**RECORD EXCERPTS**:
==============================

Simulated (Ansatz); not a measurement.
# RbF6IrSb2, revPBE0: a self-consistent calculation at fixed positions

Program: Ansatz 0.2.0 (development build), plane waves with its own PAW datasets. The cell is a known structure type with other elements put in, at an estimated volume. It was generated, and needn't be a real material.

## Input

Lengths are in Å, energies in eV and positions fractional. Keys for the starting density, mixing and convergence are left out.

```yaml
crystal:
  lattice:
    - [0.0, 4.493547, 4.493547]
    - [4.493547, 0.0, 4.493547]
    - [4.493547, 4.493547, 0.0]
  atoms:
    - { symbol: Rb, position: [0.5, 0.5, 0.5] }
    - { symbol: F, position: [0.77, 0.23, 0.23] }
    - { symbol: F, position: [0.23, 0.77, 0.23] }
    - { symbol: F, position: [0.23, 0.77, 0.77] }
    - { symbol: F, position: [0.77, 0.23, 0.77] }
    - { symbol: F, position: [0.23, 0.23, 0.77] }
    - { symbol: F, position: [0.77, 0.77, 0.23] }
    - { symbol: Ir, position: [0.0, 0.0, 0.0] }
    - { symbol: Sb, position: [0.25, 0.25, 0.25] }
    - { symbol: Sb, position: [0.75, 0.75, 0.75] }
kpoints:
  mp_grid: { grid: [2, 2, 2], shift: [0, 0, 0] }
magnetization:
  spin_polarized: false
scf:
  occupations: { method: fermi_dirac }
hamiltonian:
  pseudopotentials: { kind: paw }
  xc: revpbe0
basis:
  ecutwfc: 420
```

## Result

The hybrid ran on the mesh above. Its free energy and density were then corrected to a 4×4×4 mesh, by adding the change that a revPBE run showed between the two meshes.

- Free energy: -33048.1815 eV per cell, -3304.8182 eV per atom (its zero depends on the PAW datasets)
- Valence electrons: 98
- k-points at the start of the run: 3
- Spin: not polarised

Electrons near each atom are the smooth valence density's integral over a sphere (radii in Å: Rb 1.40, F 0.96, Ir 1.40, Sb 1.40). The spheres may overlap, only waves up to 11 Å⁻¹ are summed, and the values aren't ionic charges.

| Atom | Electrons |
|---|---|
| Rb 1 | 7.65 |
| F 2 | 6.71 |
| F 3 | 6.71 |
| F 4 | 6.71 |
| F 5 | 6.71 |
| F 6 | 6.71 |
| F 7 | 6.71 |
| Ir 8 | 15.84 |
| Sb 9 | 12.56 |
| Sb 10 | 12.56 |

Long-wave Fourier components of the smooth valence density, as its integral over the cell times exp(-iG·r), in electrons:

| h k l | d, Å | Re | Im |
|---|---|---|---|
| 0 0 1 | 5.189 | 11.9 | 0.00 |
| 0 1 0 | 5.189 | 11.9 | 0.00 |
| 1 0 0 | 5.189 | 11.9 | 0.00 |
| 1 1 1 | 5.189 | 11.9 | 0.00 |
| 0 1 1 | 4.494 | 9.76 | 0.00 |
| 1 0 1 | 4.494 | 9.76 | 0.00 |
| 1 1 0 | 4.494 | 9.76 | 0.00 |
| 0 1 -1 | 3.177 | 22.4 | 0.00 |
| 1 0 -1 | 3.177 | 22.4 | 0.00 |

==============================

**WORK ITEM**:
Using only the entries above, output the line with "Electrons near each", the line with "Å | Re | Im |", and all lines between them, exactly as they stand.

**SOLUTION**:
Electrons near each atom are the smooth valence density's integral over a sphere (radii in Å: Rb 1.40, F 0.96, Ir 1.40, Sb 1.40). The spheres may overlap, only waves up to 11 Å⁻¹ are summed, and the values aren't ionic charges.

| Atom | Electrons |
|---|---|
| Rb 1 | 7.65 |
| F 2 | 6.71 |
| F 3 | 6.71 |
| F 4 | 6.71 |
| F 5 | 6.71 |
| F 6 | 6.71 |
| F 7 | 6.71 |
| Ir 8 | 15.84 |
| Sb 9 | 12.56 |
| Sb 10 | 12.56 |

Long-wave Fourier components of the smooth valence density, as its integral over the cell times exp(-iG·r), in electrons:

| h k l | d, Å | Re | Im |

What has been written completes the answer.